_WORK ITEM_.
Could you write out all of the data again, word for word?

_DATA FOR ANALYSIS_.
★ ★ ★ ★

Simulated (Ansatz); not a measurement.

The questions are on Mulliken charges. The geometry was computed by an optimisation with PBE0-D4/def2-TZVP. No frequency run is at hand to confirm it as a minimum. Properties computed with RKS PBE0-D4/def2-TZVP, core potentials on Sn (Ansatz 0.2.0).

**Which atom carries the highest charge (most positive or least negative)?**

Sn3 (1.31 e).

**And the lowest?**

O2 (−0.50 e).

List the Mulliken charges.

★ ★ ★ ★

_TASK RESPONSE_.
Simulated (Ansatz); not a measurement.

The questions are on Mulliken charges. The geometry was computed by an optimisation with PBE0-D4/def2-TZVP. No frequency run is at hand to confirm it as a minimum. Properties computed with RKS PBE0-D4/def2-TZVP, core potentials on Sn (Ansatz 0.2.0).

**Which atom carries the highest charge (most positive or least negative)?**

Sn3 (1.31 e).

**And the lowest?**

O2 (−0.50 e).

List the Mulliken charges.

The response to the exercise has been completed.